WORK INSTRUCTION. Your job is to set down the stretch of entries that opens with the line containing "Ansatz relaxed the" and closes with the line containing "from the codes.". Keep both end lines, copy each exactly, and add nothing.

INPUT DATA.
++++
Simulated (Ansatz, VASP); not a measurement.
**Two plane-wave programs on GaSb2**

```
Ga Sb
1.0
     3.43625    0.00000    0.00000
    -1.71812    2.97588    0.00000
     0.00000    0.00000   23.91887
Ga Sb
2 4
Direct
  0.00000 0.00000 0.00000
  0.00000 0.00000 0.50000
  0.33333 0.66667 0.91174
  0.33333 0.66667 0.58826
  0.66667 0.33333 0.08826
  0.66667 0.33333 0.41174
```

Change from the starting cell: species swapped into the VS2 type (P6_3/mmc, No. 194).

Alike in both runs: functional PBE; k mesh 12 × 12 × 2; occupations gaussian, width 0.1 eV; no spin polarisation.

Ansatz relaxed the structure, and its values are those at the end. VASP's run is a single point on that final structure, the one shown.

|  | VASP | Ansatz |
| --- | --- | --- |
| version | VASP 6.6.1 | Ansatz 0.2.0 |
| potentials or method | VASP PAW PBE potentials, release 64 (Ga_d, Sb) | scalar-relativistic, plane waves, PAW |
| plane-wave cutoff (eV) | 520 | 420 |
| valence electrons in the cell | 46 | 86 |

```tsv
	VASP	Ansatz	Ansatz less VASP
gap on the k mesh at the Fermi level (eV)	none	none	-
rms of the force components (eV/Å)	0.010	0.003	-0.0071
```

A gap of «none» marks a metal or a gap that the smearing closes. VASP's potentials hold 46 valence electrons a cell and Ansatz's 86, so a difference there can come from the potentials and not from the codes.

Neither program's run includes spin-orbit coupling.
++++

WRITTEN RESPONSE.
Ansatz relaxed the structure, and its values are those at the end. VASP's run is a single point on that final structure, the one shown.

|  | VASP | Ansatz |
| --- | --- | --- |
| version | VASP 6.6.1 | Ansatz 0.2.0 |
| potentials or method | VASP PAW PBE potentials, release 64 (Ga_d, Sb) | scalar-relativistic, plane waves, PAW |
| plane-wave cutoff (eV) | 520 | 420 |
| valence electrons in the cell | 46 | 86 |

```tsv
	VASP	Ansatz	Ansatz less VASP
gap on the k mesh at the Fermi level (eV)	none	none	-
rms of the force components (eV/Å)	0.010	0.003	-0.0071
```

A gap of «none» marks a metal or a gap that the smearing closes. VASP's potentials hold 46 valence electrons a cell and Ansatz's 86, so a difference there can come from the potentials and not from the codes.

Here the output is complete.